- _Provided material_:
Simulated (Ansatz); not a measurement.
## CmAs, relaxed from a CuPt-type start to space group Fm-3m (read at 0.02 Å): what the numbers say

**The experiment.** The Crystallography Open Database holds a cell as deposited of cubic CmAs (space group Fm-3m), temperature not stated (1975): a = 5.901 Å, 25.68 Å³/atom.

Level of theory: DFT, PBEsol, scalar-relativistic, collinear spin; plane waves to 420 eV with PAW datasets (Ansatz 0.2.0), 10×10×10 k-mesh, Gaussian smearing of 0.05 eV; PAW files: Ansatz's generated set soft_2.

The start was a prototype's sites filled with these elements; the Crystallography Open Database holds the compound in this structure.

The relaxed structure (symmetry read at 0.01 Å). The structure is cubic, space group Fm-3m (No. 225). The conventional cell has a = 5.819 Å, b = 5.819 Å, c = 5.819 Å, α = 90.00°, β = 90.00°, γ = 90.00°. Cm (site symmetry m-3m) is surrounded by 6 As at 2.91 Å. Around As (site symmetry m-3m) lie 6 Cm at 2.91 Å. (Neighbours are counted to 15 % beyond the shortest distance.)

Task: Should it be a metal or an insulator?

- _Task item_: Restate the full listing word for word, leaving out nothing.

- _Task response_:
Simulated (Ansatz); not a measurement.
## CmAs, relaxed from a CuPt-type start to space group Fm-3m (read at 0.02 Å): what the numbers say

**The experiment.** The Crystallography Open Database holds a cell as deposited of cubic CmAs (space group Fm-3m), temperature not stated (1975): a = 5.901 Å, 25.68 Å³/atom.

Level of theory: DFT, PBEsol, scalar-relativistic, collinear spin; plane waves to 420 eV with PAW datasets (Ansatz 0.2.0), 10×10×10 k-mesh, Gaussian smearing of 0.05 eV; PAW files: Ansatz's generated set soft_2.

The start was a prototype's sites filled with these elements; the Crystallography Open Database holds the compound in this structure.

The relaxed structure (symmetry read at 0.01 Å). The structure is cubic, space group Fm-3m (No. 225). The conventional cell has a = 5.819 Å, b = 5.819 Å, c = 5.819 Å, α = 90.00°, β = 90.00°, γ = 90.00°. Cm (site symmetry m-3m) is surrounded by 6 As at 2.91 Å. Around As (site symmetry m-3m) lie 6 Cm at 2.91 Å. (Neighbours are counted to 15 % beyond the shortest distance.)

Task: Should it be a metal or an insulator?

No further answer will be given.